╭──

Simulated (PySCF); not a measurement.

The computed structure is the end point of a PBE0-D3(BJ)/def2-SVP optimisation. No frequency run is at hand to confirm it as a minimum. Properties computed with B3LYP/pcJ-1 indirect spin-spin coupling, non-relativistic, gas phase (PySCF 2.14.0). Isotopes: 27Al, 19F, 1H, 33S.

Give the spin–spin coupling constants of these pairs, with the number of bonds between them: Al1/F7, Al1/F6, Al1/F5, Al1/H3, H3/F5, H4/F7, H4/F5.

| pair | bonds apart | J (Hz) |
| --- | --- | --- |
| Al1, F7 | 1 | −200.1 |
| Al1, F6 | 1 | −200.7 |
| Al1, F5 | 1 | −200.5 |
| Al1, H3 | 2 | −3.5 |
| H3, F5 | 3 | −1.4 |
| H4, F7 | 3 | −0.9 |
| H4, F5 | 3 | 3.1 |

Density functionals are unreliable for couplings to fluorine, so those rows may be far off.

╰──

**Brief**
From the records above, transcribe without alteration every line from the one with "1 | −200.1 |" to the one with "F5 | 3 | 3.1 |", inclusive.

**Answer space**
| Al1, F7 | 1 | −200.1 |
| Al1, F6 | 1 | −200.7 |
| Al1, F5 | 1 | −200.5 |
| Al1, H3 | 2 | −3.5 |
| H3, F5 | 3 | −1.4 |
| H4, F7 | 3 | −0.9 |
| H4, F5 | 3 | 3.1 |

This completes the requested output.